(Listed records begins)
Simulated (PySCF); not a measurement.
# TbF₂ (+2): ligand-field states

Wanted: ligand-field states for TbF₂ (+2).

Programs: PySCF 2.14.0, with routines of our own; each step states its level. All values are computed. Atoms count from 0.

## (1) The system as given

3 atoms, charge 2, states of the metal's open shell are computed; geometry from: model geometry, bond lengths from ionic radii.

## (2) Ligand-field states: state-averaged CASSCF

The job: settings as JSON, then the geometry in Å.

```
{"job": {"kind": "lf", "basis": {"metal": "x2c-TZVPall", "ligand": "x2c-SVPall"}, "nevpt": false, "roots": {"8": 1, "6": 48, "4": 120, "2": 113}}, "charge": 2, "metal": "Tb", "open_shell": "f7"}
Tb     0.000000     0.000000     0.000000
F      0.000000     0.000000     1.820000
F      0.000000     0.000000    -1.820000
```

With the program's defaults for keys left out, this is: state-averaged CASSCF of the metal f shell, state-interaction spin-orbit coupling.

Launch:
(Listed records ends)

Work request
Here you need to write out the listing above exactly, from its first line to its last.

Written reply
Simulated (PySCF); not a measurement.
# TbF₂ (+2): ligand-field states

Wanted: ligand-field states for TbF₂ (+2).

Programs: PySCF 2.14.0, with routines of our own; each step states its level. All values are computed. Atoms count from 0.

## (1) The system as given

3 atoms, charge 2, states of the metal's open shell are computed; geometry from: model geometry, bond lengths from ionic radii.

## (2) Ligand-field states: state-averaged CASSCF

The job: settings as JSON, then the geometry in Å.

```
{"job": {"kind": "lf", "basis": {"metal": "x2c-TZVPall", "ligand": "x2c-SVPall"}, "nevpt": false, "roots": {"8": 1, "6": 48, "4": 120, "2": 113}}, "charge": 2, "metal": "Tb", "open_shell": "f7"}
Tb     0.000000     0.000000     0.000000
F      0.000000     0.000000     1.820000
F      0.000000     0.000000    -1.820000
```

With the program's defaults for keys left out, this is: state-averaged CASSCF of the metal f shell, state-interaction spin-orbit coupling.

Launch:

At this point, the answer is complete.